START Information provided
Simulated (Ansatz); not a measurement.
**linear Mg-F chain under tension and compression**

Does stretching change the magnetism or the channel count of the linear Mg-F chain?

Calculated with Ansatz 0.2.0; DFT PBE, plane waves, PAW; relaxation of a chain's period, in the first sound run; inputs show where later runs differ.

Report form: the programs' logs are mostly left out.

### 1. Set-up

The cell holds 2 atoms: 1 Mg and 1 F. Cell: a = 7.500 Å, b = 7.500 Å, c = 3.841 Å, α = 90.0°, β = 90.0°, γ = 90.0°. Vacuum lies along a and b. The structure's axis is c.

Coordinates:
END Information provided

▶ [Action item]: Take the material above and set it down again exactly.

▶ [Written response]:
Simulated (Ansatz); not a measurement.
**linear Mg-F chain under tension and compression**

Does stretching change the magnetism or the channel count of the linear Mg-F chain?

Calculated with Ansatz 0.2.0; DFT PBE, plane waves, PAW; relaxation of a chain's period, in the first sound run; inputs show where later runs differ.

Report form: the programs' logs are mostly left out.

### 1. Set-up

The cell holds 2 atoms: 1 Mg and 1 F. Cell: a = 7.500 Å, b = 7.500 Å, c = 3.841 Å, α = 90.0°, β = 90.0°, γ = 90.0°. Vacuum lies along a and b. The structure's axis is c.

Coordinates:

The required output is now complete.